• DATASET CONTENT:
------------------------------------------------------------------------

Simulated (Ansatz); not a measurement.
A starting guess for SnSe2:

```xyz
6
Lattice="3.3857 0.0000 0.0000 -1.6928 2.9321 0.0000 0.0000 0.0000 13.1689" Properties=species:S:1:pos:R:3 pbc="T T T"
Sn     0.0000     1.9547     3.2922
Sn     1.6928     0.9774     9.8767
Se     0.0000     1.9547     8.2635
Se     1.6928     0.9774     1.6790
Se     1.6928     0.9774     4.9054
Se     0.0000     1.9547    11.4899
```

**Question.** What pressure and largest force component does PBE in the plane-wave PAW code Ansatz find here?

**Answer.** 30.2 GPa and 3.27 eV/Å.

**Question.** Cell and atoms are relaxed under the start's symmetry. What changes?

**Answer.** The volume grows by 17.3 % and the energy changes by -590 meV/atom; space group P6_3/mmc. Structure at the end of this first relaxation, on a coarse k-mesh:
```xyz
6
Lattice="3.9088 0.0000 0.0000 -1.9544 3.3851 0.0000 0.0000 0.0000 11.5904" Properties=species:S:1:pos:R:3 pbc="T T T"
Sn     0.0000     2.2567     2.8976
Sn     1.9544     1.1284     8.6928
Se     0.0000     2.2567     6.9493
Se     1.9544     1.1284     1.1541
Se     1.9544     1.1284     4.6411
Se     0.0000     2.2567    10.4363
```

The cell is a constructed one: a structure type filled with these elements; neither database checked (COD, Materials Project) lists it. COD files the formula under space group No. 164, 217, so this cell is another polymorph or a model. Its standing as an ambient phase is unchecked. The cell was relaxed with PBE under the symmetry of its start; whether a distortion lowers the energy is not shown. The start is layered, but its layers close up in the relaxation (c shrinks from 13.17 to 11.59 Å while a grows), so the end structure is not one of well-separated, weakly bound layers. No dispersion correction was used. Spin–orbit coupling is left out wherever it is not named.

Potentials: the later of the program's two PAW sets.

------------------------------------------------------------------------

• ACTIVITY: All that is needed is the opening run of the data, given again exactly: please include every line from the first through the line with "Ansatz find here?", both ends kept.

• WORKED SOLUTION:
Simulated (Ansatz); not a measurement.
A starting guess for SnSe2:

```xyz
6
Lattice="3.3857 0.0000 0.0000 -1.6928 2.9321 0.0000 0.0000 0.0000 13.1689" Properties=species:S:1:pos:R:3 pbc="T T T"
Sn     0.0000     1.9547     3.2922
Sn     1.6928     0.9774     9.8767
Se     0.0000     1.9547     8.2635
Se     1.6928     0.9774     1.6790
Se     1.6928     0.9774     4.9054
Se     0.0000     1.9547    11.4899
```

**Question.** What pressure and largest force component does PBE in the plane-wave PAW code Ansatz find here?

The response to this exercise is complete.